* [Work request] Only the lines from the beginning of the data below through the line containing "Cutoff | 520 eV |" belong in the response, each copied exactly.

*** Begin section ***

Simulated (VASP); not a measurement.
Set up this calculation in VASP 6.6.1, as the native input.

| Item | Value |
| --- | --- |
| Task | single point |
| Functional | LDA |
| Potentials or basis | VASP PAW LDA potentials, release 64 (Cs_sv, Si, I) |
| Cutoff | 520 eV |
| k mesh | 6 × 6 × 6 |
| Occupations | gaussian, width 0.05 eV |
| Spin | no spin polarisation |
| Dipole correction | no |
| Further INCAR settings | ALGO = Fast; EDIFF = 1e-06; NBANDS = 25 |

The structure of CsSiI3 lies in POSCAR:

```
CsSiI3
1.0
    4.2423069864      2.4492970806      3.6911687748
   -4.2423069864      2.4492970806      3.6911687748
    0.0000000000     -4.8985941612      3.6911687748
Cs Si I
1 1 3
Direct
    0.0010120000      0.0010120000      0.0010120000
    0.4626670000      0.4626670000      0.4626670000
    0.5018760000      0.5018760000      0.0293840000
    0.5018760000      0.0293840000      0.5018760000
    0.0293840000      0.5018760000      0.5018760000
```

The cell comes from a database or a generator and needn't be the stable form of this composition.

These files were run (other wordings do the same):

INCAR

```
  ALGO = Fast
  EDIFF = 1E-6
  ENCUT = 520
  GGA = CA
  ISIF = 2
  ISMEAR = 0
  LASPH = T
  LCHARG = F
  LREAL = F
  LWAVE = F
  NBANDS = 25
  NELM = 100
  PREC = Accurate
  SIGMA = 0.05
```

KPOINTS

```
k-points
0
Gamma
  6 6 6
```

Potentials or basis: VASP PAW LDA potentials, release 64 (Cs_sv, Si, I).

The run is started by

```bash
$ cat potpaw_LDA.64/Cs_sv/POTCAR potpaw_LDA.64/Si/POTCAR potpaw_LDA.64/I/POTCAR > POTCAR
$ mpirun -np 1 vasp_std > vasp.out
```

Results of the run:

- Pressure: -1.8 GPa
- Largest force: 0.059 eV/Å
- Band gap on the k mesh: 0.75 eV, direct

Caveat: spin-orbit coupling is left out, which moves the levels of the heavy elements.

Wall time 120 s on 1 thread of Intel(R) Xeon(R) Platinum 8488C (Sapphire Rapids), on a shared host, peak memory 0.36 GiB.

*** End section ***

* [Exercise answer]
Simulated (VASP); not a measurement.
Set up this calculation in VASP 6.6.1, as the native input.

| Item | Value |
| --- | --- |
| Task | single point |
| Functional | LDA |
| Potentials or basis | VASP PAW LDA potentials, release 64 (Cs_sv, Si, I) |
| Cutoff | 520 eV |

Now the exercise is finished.